◆ **EXERCISE**: After locating the line that contains "Computed with PBE" in the data below, set down exactly that line and each one after it through the line that contains "The pressure is its mean diagonal, -5.00 GPa.", and nothing more.

◆ **INFORMATION**:
* * * * * * *

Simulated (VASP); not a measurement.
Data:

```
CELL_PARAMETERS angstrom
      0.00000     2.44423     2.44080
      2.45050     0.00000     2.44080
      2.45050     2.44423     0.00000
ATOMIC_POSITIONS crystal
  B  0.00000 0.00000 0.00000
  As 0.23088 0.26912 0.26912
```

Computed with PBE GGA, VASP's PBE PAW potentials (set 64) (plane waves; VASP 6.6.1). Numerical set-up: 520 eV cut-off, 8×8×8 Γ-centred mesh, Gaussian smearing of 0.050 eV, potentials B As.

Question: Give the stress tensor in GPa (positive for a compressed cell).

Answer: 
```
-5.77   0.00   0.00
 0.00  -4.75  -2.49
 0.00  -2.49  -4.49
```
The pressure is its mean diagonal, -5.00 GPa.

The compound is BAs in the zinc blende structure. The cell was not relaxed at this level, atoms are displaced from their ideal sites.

* * * * * * *

◆ **TASK RESULT**:
Computed with PBE GGA, VASP's PBE PAW potentials (set 64) (plane waves; VASP 6.6.1). Numerical set-up: 520 eV cut-off, 8×8×8 Γ-centred mesh, Gaussian smearing of 0.050 eV, potentials B As.

Question: Give the stress tensor in GPa (positive for a compressed cell).

Answer: 
```
-5.77   0.00   0.00
 0.00  -4.75  -2.49
 0.00  -2.49  -4.49
```
The pressure is its mean diagonal, -5.00 GPa.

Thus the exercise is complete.